Work request: Repeat the first line of the listing and each line after it, exactly, through the line containing "Functional | PBEsol |".

=== Begin Enclosure ===

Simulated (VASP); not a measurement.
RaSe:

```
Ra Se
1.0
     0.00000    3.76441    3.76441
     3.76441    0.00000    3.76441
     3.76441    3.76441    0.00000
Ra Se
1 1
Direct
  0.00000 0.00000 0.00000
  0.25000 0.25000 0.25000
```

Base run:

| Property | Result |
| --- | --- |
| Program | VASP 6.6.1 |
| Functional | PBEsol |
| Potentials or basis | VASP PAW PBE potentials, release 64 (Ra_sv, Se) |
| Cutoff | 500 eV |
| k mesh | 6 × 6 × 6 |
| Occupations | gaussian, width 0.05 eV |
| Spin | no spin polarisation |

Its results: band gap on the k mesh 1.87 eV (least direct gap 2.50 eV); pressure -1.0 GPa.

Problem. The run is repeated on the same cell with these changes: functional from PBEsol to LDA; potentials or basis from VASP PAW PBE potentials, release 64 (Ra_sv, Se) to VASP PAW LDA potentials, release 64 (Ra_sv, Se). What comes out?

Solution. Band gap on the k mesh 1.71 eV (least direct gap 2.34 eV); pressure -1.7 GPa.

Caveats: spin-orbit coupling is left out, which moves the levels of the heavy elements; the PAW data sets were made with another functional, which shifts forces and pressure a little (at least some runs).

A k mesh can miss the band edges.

=== End Enclosure ===

Written reply:
Simulated (VASP); not a measurement.
RaSe:

```
Ra Se
1.0
     0.00000    3.76441    3.76441
     3.76441    0.00000    3.76441
     3.76441    3.76441    0.00000
Ra Se
1 1
Direct
  0.00000 0.00000 0.00000
  0.25000 0.25000 0.25000
```

Base run:

| Property | Result |
| --- | --- |
| Program | VASP 6.6.1 |
| Functional | PBEsol |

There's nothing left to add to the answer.